WORK ORDER - Print exactly those lines that run from the beginning of the data to the line bearing "The database entry", inclusive.

RECORDS SHOWN -
============

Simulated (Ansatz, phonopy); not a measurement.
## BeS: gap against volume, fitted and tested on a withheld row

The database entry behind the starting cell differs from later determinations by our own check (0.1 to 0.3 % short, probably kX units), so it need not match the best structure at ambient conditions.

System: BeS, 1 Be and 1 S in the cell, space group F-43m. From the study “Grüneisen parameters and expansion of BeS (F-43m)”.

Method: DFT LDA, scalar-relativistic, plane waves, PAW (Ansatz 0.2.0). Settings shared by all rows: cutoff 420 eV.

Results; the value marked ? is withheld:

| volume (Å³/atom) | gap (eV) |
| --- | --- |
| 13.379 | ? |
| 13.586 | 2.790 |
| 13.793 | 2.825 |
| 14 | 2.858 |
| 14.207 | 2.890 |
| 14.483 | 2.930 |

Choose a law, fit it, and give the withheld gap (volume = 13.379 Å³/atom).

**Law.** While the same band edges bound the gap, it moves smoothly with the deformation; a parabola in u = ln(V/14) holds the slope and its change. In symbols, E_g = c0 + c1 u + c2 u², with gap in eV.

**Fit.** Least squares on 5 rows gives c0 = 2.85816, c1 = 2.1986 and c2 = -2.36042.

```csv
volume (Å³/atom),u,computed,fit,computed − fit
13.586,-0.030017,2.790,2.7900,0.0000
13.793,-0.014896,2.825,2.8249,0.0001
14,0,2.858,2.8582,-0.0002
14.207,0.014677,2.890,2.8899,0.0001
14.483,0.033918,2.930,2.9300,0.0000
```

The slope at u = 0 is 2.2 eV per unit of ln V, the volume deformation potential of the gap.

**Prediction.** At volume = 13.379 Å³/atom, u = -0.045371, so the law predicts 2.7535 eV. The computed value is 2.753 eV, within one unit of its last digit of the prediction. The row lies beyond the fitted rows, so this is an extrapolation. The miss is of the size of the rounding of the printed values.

============

ANSWER AREA -
Simulated (Ansatz, phonopy); not a measurement.
## BeS: gap against volume, fitted and tested on a withheld row

The database entry behind the starting cell differs from later determinations by our own check (0.1 to 0.3 % short, probably kX units), so it need not match the best structure at ambient conditions.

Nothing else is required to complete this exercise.